####
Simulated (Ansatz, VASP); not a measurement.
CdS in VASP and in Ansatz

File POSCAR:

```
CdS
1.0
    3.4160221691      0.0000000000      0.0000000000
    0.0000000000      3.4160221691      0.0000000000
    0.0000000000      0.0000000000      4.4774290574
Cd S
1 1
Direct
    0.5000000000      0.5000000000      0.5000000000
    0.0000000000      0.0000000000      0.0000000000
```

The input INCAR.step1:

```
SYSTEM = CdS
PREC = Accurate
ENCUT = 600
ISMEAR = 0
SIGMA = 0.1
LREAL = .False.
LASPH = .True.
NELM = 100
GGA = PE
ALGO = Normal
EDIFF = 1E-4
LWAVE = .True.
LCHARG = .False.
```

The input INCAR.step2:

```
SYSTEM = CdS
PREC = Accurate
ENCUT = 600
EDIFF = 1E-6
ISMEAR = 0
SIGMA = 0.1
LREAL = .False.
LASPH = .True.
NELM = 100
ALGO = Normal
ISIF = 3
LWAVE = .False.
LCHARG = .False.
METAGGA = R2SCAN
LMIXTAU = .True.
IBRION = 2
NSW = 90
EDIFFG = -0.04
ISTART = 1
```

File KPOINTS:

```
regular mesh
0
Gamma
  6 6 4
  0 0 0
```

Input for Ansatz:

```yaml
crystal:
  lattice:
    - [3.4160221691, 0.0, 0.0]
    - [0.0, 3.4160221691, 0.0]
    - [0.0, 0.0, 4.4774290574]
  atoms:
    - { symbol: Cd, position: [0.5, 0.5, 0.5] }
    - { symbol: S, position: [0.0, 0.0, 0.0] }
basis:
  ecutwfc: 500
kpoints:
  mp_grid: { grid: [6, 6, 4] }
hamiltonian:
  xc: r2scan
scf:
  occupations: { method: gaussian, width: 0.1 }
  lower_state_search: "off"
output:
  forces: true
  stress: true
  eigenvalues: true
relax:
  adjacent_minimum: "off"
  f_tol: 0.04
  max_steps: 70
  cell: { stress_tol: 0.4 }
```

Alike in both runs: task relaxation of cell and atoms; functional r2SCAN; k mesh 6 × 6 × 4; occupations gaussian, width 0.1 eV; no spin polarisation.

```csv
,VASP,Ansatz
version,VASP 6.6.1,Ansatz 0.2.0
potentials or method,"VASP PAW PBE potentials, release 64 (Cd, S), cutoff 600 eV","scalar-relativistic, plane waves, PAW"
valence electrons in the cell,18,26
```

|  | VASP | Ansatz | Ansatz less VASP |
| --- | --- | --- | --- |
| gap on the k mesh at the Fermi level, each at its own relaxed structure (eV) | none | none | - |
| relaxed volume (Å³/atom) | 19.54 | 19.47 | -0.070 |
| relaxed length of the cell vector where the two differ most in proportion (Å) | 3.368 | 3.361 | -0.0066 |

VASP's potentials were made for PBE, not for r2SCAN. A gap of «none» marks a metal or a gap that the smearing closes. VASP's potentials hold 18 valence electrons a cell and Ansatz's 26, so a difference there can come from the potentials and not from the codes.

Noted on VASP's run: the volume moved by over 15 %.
####

▸ Work item: When copying the data above, please keep exactly the lines from its first line through the line with "3.361 | -0.0066 |", both ends included, and drop the rest.

▸ Problem solution:
Simulated (Ansatz, VASP); not a measurement.
CdS in VASP and in Ansatz

File POSCAR:

```
CdS
1.0
    3.4160221691      0.0000000000      0.0000000000
    0.0000000000      3.4160221691      0.0000000000
    0.0000000000      0.0000000000      4.4774290574
Cd S
1 1
Direct
    0.5000000000      0.5000000000      0.5000000000
    0.0000000000      0.0000000000      0.0000000000
```

The input INCAR.step1:

```
SYSTEM = CdS
PREC = Accurate
ENCUT = 600
ISMEAR = 0
SIGMA = 0.1
LREAL = .False.
LASPH = .True.
NELM = 100
GGA = PE
ALGO = Normal
EDIFF = 1E-4
LWAVE = .True.
LCHARG = .False.
```

The input INCAR.step2:

```
SYSTEM = CdS
PREC = Accurate
ENCUT = 600
EDIFF = 1E-6
ISMEAR = 0
SIGMA = 0.1
LREAL = .False.
LASPH = .True.
NELM = 100
ALGO = Normal
ISIF = 3
LWAVE = .False.
LCHARG = .False.
METAGGA = R2SCAN
LMIXTAU = .True.
IBRION = 2
NSW = 90
EDIFFG = -0.04
ISTART = 1
```

File KPOINTS:

```
regular mesh
0
Gamma
  6 6 4
  0 0 0
```

Input for Ansatz:

```yaml
crystal:
  lattice:
    - [3.4160221691, 0.0, 0.0]
    - [0.0, 3.4160221691, 0.0]
    - [0.0, 0.0, 4.4774290574]
  atoms:
    - { symbol: Cd, position: [0.5, 0.5, 0.5] }
    - { symbol: S, position: [0.0, 0.0, 0.0] }
basis:
  ecutwfc: 500
kpoints:
  mp_grid: { grid: [6, 6, 4] }
hamiltonian:
  xc: r2scan
scf:
  occupations: { method: gaussian, width: 0.1 }
  lower_state_search: "off"
output:
  forces: true
  stress: true
  eigenvalues: true
relax:
  adjacent_minimum: "off"
  f_tol: 0.04
  max_steps: 70
  cell: { stress_tol: 0.4 }
```

Alike in both runs: task relaxation of cell and atoms; functional r2SCAN; k mesh 6 × 6 × 4; occupations gaussian, width 0.1 eV; no spin polarisation.

```csv
,VASP,Ansatz
version,VASP 6.6.1,Ansatz 0.2.0
potentials or method,"VASP PAW PBE potentials, release 64 (Cd, S), cutoff 600 eV","scalar-relativistic, plane waves, PAW"
valence electrons in the cell,18,26
```

|  | VASP | Ansatz | Ansatz less VASP |
| --- | --- | --- | --- |
| gap on the k mesh at the Fermi level, each at its own relaxed structure (eV) | none | none | - |
| relaxed volume (Å³/atom) | 19.54 | 19.47 | -0.070 |
| relaxed length of the cell vector where the two differ most in proportion (Å) | 3.368 | 3.361 | -0.0066 |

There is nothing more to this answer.